**Data excerpts**
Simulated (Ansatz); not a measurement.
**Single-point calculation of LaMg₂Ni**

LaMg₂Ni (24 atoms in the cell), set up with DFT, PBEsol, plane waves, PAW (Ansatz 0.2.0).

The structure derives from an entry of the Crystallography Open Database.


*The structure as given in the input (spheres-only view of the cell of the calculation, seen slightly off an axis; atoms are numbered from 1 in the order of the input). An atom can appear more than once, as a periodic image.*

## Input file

**Work instruction**
Extract the first line above and each line after it up to and including the one with "The structure derives", please, exactly and with nothing else.

**Answer box**
Simulated (Ansatz); not a measurement.
**Single-point calculation of LaMg₂Ni**

LaMg₂Ni (24 atoms in the cell), set up with DFT, PBEsol, plane waves, PAW (Ansatz 0.2.0).

The structure derives from an entry of the Crystallography Open Database.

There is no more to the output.